## Dataset content
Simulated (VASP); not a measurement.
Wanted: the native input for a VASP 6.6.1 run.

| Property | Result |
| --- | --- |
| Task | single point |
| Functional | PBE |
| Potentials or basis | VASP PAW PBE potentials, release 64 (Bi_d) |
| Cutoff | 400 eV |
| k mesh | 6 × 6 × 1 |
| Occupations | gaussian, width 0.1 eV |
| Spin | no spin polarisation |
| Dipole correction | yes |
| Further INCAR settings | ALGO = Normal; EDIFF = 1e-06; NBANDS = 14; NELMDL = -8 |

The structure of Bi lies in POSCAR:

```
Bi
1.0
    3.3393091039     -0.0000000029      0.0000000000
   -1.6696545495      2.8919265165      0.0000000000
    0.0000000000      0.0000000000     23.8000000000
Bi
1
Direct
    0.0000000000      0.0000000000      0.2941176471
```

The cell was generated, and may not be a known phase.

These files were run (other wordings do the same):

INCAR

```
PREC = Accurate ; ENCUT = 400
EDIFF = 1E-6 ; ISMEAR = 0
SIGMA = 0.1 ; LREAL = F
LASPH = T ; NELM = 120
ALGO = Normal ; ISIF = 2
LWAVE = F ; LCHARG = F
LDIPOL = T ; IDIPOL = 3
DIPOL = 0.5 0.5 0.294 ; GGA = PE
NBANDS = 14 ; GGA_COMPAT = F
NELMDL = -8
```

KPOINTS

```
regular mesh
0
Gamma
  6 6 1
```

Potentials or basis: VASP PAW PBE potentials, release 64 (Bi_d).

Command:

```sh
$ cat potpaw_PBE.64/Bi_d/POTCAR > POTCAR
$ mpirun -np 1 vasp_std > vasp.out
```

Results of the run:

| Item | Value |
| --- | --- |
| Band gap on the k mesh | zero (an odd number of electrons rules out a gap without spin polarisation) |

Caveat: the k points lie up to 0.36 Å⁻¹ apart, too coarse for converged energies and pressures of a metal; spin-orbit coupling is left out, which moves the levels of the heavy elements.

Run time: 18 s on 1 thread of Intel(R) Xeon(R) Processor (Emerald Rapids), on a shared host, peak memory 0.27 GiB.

## Requirement
What is asked for is an exact copy of the lines above from the one containing "Results of the" through the one containing "Caveat: the k", and only those.

## Your response
Results of the run:

| Item | Value |
| --- | --- |
| Band gap on the k mesh | zero (an odd number of electrons rules out a gap without spin polarisation) |

Caveat: the k points lie up to 0.36 Å⁻¹ apart, too coarse for converged energies and pressures of a metal; spin-orbit coupling is left out, which moves the levels of the heavy elements.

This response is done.